- Work item -
Stop after the line with "Aim: charge, voltage"; until then, please copy every line of the records word for word from the first.

- Recorded data -
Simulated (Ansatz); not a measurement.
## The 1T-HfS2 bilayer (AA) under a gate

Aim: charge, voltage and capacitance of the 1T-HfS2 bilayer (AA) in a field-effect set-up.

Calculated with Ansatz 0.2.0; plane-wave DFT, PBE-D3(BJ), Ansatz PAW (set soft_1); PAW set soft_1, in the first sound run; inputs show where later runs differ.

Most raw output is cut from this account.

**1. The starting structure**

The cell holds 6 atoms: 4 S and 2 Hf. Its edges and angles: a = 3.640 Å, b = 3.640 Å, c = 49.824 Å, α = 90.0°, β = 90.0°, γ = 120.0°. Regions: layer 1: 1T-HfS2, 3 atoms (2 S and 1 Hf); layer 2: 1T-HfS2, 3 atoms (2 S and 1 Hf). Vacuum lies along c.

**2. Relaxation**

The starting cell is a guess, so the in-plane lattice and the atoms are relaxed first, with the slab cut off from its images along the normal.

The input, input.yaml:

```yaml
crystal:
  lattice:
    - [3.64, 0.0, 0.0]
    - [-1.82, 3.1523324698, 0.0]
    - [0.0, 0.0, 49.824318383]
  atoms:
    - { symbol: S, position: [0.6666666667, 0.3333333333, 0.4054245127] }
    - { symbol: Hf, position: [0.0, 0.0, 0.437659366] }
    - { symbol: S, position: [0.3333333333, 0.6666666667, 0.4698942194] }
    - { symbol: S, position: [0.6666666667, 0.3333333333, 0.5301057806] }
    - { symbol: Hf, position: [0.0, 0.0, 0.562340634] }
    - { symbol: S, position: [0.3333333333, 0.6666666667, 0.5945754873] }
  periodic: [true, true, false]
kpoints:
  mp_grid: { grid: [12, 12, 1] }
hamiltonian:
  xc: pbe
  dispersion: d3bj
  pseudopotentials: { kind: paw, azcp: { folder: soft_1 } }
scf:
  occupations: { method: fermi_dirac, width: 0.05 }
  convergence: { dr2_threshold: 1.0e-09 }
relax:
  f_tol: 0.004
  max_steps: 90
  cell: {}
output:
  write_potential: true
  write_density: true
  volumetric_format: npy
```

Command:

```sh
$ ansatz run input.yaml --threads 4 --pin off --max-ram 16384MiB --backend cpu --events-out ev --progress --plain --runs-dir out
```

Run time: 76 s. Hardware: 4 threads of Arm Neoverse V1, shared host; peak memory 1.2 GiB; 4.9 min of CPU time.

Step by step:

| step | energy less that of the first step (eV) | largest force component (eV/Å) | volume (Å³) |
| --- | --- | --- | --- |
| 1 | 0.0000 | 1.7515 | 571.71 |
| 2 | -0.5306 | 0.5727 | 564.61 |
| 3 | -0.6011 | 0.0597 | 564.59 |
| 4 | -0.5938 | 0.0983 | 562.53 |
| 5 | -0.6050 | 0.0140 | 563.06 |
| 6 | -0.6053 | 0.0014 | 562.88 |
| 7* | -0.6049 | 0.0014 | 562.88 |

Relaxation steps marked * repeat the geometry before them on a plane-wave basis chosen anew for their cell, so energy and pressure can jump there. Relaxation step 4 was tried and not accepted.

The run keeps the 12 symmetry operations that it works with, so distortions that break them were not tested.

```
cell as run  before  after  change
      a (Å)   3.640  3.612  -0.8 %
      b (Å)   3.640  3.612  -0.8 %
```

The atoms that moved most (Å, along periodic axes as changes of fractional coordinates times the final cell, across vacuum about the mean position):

- Response box -
Simulated (Ansatz); not a measurement.
## The 1T-HfS2 bilayer (AA) under a gate

Aim: charge, voltage and capacitance of the 1T-HfS2 bilayer (AA) in a field-effect set-up.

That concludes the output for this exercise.